# Assignment
Each line from the first down to the one containing "System: Ca2TeSe (invented, alpha-NaFeO2" should be returned exactly as it appears below.

[Opening Dataset extract section]
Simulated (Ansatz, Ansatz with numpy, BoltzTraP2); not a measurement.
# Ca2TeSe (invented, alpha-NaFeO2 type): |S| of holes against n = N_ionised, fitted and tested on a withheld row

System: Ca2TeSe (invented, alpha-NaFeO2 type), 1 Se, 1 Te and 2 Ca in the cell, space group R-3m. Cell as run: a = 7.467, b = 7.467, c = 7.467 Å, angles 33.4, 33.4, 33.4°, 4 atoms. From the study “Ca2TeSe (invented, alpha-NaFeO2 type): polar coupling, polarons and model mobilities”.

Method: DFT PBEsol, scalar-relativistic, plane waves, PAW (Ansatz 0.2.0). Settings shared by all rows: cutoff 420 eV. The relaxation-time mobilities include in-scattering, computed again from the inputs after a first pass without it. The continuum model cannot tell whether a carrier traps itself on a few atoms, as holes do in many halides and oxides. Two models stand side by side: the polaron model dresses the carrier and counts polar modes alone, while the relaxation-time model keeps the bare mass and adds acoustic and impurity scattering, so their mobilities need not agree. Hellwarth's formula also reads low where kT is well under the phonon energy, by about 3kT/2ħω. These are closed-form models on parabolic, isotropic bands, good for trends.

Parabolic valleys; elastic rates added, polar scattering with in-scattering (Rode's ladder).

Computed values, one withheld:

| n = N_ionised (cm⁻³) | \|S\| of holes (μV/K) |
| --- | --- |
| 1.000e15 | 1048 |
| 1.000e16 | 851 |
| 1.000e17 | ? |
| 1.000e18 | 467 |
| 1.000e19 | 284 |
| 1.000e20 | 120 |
[Closing Dataset extract section]

# Written answer
Simulated (Ansatz, Ansatz with numpy, BoltzTraP2); not a measurement.
# Ca2TeSe (invented, alpha-NaFeO2 type): |S| of holes against n = N_ionised, fitted and tested on a withheld row

System: Ca2TeSe (invented, alpha-NaFeO2 type), 1 Se, 1 Te and 2 Ca in the cell, space group R-3m. Cell as run: a = 7.467, b = 7.467, c = 7.467 Å, angles 33.4, 33.4, 33.4°, 4 atoms. From the study “Ca2TeSe (invented, alpha-NaFeO2 type): polar coupling, polarons and model mobilities”.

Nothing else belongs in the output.